Quote only the lines from the top of the listing below down to and including the line with "One atom of each set is listed.".

━━━━━━━━━━

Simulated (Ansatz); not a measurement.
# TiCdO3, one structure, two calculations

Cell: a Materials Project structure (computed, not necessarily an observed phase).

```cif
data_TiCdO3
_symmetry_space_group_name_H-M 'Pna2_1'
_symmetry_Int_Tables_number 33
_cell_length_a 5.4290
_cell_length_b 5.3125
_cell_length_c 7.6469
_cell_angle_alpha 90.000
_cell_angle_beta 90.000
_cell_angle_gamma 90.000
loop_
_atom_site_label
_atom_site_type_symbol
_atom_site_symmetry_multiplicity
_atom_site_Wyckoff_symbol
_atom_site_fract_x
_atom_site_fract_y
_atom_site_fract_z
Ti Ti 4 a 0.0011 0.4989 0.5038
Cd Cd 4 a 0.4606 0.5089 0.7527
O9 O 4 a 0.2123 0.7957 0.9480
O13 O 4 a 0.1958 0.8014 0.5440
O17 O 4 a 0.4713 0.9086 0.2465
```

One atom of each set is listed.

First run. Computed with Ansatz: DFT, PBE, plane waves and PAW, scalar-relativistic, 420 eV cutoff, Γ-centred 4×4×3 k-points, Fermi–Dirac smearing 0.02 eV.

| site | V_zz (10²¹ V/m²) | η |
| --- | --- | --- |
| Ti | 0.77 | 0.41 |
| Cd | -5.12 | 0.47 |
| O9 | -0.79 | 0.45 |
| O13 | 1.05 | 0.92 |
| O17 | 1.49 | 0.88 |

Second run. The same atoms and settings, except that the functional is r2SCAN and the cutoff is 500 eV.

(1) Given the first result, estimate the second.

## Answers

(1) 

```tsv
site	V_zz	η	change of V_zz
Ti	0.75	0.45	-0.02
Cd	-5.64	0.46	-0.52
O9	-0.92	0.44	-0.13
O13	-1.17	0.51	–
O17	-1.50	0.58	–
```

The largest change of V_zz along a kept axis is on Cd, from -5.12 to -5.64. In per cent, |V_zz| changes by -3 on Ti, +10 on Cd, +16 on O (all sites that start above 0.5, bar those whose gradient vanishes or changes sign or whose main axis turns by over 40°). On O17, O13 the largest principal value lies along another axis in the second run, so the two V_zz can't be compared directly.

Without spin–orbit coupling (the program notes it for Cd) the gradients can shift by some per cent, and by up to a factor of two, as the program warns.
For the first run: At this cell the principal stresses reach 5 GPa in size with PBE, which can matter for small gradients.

━━━━━━━━━━

Task solution:
Simulated (Ansatz); not a measurement.
# TiCdO3, one structure, two calculations

Cell: a Materials Project structure (computed, not necessarily an observed phase).

```cif
data_TiCdO3
_symmetry_space_group_name_H-M 'Pna2_1'
_symmetry_Int_Tables_number 33
_cell_length_a 5.4290
_cell_length_b 5.3125
_cell_length_c 7.6469
_cell_angle_alpha 90.000
_cell_angle_beta 90.000
_cell_angle_gamma 90.000
loop_
_atom_site_label
_atom_site_type_symbol
_atom_site_symmetry_multiplicity
_atom_site_Wyckoff_symbol
_atom_site_fract_x
_atom_site_fract_y
_atom_site_fract_z
Ti Ti 4 a 0.0011 0.4989 0.5038
Cd Cd 4 a 0.4606 0.5089 0.7527
O9 O 4 a 0.2123 0.7957 0.9480
O13 O 4 a 0.1958 0.8014 0.5440
O17 O 4 a 0.4713 0.9086 0.2465
```

One atom of each set is listed.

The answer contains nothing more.